§ **Extracted entries**
════════

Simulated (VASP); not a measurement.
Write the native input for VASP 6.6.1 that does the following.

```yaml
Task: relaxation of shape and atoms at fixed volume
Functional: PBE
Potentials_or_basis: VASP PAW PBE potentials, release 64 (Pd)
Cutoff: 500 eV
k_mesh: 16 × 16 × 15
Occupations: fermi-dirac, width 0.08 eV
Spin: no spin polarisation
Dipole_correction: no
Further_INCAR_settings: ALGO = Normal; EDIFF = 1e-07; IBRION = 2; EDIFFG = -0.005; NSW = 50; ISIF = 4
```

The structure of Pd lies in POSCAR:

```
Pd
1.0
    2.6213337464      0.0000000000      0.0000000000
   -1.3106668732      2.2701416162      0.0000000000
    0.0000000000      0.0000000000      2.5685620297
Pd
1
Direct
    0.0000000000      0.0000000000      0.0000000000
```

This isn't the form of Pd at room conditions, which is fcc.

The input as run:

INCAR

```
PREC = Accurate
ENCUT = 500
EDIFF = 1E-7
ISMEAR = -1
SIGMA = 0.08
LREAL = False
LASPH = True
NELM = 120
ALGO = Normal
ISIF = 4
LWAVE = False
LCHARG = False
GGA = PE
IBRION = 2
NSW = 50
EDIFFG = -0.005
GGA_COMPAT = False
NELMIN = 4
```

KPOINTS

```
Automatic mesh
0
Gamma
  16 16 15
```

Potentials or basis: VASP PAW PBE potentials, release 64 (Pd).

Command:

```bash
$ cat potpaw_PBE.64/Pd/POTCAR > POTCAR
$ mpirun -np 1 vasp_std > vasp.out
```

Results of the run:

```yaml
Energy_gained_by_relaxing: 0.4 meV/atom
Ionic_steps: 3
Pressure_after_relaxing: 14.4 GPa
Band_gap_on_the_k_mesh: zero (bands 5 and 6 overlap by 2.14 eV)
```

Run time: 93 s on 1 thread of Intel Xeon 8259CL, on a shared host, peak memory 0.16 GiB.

════════

§ **Work item**
Emit an exact copy of the lines spanning the start of the records to the line containing "This isn't the", inclusive, and no other output.

§ **Task solution**
Simulated (VASP); not a measurement.
Write the native input for VASP 6.6.1 that does the following.

```yaml
Task: relaxation of shape and atoms at fixed volume
Functional: PBE
Potentials_or_basis: VASP PAW PBE potentials, release 64 (Pd)
Cutoff: 500 eV
k_mesh: 16 × 16 × 15
Occupations: fermi-dirac, width 0.08 eV
Spin: no spin polarisation
Dipole_correction: no
Further_INCAR_settings: ALGO = Normal; EDIFF = 1e-07; IBRION = 2; EDIFFG = -0.005; NSW = 50; ISIF = 4
```

The structure of Pd lies in POSCAR:

```
Pd
1.0
    2.6213337464      0.0000000000      0.0000000000
   -1.3106668732      2.2701416162      0.0000000000
    0.0000000000      0.0000000000      2.5685620297
Pd
1
Direct
    0.0000000000      0.0000000000      0.0000000000
```

This isn't the form of Pd at room conditions, which is fcc.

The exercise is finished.